Return the entries below in full. Keep every word as it is.

**** INPUT DATA
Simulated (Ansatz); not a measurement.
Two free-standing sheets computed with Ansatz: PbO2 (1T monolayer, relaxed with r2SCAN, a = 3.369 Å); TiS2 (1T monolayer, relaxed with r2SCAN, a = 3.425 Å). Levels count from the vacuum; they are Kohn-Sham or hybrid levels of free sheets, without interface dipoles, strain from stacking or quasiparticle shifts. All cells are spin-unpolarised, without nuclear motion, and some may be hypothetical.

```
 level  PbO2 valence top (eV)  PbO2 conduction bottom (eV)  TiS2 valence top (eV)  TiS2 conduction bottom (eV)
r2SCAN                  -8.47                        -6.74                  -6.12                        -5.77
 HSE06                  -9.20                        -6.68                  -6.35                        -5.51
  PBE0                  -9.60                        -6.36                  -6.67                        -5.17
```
********

*TASK ANSWER*
Simulated (Ansatz); not a measurement.
Two free-standing sheets computed with Ansatz: PbO2 (1T monolayer, relaxed with r2SCAN, a = 3.369 Å); TiS2 (1T monolayer, relaxed with r2SCAN, a = 3.425 Å). Levels count from the vacuum; they are Kohn-Sham or hybrid levels of free sheets, without interface dipoles, strain from stacking or quasiparticle shifts. All cells are spin-unpolarised, without nuclear motion, and some may be hypothetical.

```
 level  PbO2 valence top (eV)  PbO2 conduction bottom (eV)  TiS2 valence top (eV)  TiS2 conduction bottom (eV)
r2SCAN                  -8.47                        -6.74                  -6.12                        -5.77
 HSE06                  -9.20                        -6.68                  -6.35                        -5.51
  PBE0                  -9.60                        -6.36                  -6.67                        -5.17
```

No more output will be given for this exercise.